Reproduce all records word for word.

§ §

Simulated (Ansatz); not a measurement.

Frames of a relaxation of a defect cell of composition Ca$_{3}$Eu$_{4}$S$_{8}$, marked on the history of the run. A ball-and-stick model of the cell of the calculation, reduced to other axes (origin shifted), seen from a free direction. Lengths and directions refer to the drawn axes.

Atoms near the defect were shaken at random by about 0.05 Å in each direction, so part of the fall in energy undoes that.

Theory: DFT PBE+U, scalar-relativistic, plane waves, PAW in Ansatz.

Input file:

§ §

#### EXPECTED ANSWER:
Simulated (Ansatz); not a measurement.

Frames of a relaxation of a defect cell of composition Ca$_{3}$Eu$_{4}$S$_{8}$, marked on the history of the run. A ball-and-stick model of the cell of the calculation, reduced to other axes (origin shifted), seen from a free direction. Lengths and directions refer to the drawn axes.

Atoms near the defect were shaken at random by about 0.05 Å in each direction, so part of the fall in energy undoes that.

Theory: DFT PBE+U, scalar-relativistic, plane waves, PAW in Ansatz.

Input file:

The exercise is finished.